══════════
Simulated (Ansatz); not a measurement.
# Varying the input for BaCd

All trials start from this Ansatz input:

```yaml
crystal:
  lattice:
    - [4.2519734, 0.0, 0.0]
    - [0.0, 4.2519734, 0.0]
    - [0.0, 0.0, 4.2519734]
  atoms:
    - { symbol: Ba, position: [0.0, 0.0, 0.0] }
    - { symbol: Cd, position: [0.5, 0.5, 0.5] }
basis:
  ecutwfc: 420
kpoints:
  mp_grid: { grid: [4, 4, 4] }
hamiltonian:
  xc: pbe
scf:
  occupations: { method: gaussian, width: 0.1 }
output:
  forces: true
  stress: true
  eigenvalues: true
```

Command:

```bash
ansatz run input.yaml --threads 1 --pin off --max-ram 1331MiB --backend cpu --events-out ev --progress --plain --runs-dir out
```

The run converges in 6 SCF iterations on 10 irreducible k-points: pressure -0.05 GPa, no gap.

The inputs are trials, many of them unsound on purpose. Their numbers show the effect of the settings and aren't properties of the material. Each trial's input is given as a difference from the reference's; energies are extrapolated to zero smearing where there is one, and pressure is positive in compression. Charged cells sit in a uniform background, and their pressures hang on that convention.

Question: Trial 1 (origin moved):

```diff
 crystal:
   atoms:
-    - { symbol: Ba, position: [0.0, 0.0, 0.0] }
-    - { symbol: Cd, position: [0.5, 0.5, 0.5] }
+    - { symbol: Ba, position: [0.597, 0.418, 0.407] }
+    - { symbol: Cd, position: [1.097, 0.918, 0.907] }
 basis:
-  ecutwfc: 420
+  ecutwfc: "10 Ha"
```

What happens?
══════════

■ **ACTIVITY**:
Give every record again, exactly as it appears.

■ **RESPONSE AREA**:
Simulated (Ansatz); not a measurement.
# Varying the input for BaCd

All trials start from this Ansatz input:

```yaml
crystal:
  lattice:
    - [4.2519734, 0.0, 0.0]
    - [0.0, 4.2519734, 0.0]
    - [0.0, 0.0, 4.2519734]
  atoms:
    - { symbol: Ba, position: [0.0, 0.0, 0.0] }
    - { symbol: Cd, position: [0.5, 0.5, 0.5] }
basis:
  ecutwfc: 420
kpoints:
  mp_grid: { grid: [4, 4, 4] }
hamiltonian:
  xc: pbe
scf:
  occupations: { method: gaussian, width: 0.1 }
output:
  forces: true
  stress: true
  eigenvalues: true
```

Command:

```bash
ansatz run input.yaml --threads 1 --pin off --max-ram 1331MiB --backend cpu --events-out ev --progress --plain --runs-dir out
```

The run converges in 6 SCF iterations on 10 irreducible k-points: pressure -0.05 GPa, no gap.

The inputs are trials, many of them unsound on purpose. Their numbers show the effect of the settings and aren't properties of the material. Each trial's input is given as a difference from the reference's; energies are extrapolated to zero smearing where there is one, and pressure is positive in compression. Charged cells sit in a uniform background, and their pressures hang on that convention.

Question: Trial 1 (origin moved):

```diff
 crystal:
   atoms:
-    - { symbol: Ba, position: [0.0, 0.0, 0.0] }
-    - { symbol: Cd, position: [0.5, 0.5, 0.5] }
+    - { symbol: Ba, position: [0.597, 0.418, 0.407] }
+    - { symbol: Cd, position: [1.097, 0.918, 0.907] }
 basis:
-  ecutwfc: 420
+  ecutwfc: "10 Ha"
```

What happens?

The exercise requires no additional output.